— DATASET CONTENT —
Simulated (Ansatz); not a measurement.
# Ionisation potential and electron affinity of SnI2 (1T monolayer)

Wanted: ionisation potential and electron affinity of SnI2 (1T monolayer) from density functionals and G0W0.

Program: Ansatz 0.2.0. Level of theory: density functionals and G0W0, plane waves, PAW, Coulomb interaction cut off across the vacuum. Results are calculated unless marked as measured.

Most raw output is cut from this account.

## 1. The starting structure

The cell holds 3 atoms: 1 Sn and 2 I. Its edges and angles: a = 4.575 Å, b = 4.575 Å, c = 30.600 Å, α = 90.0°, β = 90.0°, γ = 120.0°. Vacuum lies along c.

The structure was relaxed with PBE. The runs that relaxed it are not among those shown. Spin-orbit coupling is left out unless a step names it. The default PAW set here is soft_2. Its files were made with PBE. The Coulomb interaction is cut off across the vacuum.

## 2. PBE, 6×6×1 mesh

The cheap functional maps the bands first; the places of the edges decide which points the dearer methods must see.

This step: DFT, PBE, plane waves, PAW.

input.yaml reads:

— TASK ITEM —
What's needed is a word-for-word restatement of all the entries.

— YOUR RESPONSE —
Simulated (Ansatz); not a measurement.
# Ionisation potential and electron affinity of SnI2 (1T monolayer)

Wanted: ionisation potential and electron affinity of SnI2 (1T monolayer) from density functionals and G0W0.

Program: Ansatz 0.2.0. Level of theory: density functionals and G0W0, plane waves, PAW, Coulomb interaction cut off across the vacuum. Results are calculated unless marked as measured.

Most raw output is cut from this account.

## 1. The starting structure

The cell holds 3 atoms: 1 Sn and 2 I. Its edges and angles: a = 4.575 Å, b = 4.575 Å, c = 30.600 Å, α = 90.0°, β = 90.0°, γ = 120.0°. Vacuum lies along c.

The structure was relaxed with PBE. The runs that relaxed it are not among those shown. Spin-orbit coupling is left out unless a step names it. The default PAW set here is soft_2. Its files were made with PBE. The Coulomb interaction is cut off across the vacuum.

## 2. PBE, 6×6×1 mesh

The cheap functional maps the bands first; the places of the edges decide which points the dearer methods must see.

This step: DFT, PBE, plane waves, PAW.

input.yaml reads:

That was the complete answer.